*** Data extracts ***

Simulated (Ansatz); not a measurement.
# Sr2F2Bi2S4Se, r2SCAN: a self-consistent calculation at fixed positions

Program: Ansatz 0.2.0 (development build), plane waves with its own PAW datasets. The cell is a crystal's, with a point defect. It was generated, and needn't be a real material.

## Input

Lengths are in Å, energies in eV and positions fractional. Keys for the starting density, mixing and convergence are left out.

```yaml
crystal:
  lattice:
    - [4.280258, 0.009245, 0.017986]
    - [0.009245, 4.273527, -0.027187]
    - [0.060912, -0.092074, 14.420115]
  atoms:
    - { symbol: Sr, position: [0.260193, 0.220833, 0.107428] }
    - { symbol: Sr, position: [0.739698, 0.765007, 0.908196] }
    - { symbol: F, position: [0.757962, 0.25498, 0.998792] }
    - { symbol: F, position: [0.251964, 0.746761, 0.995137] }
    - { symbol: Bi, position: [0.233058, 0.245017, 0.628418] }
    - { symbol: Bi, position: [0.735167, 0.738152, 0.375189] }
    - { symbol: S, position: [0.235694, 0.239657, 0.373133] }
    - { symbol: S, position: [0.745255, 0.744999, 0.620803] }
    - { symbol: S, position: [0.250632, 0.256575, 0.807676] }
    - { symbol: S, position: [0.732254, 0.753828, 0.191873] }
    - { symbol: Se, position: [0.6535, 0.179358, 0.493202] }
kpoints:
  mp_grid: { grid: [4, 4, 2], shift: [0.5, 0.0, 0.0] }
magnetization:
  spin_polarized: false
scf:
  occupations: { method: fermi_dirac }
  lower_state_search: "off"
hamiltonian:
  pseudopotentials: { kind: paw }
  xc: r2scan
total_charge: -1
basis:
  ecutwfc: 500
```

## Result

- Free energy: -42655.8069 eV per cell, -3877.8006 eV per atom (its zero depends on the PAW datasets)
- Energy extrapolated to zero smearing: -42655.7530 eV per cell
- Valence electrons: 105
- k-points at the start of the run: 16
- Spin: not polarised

*** End of Data extracts ***

Action item: Exact lines only, please: output the listing from the first line to the line with "Program: Ansatz 0.2.0", both included.

Task solution:
Simulated (Ansatz); not a measurement.
# Sr2F2Bi2S4Se, r2SCAN: a self-consistent calculation at fixed positions

Program: Ansatz 0.2.0 (development build), plane waves with its own PAW datasets. The cell is a crystal's, with a point defect. It was generated, and needn't be a real material.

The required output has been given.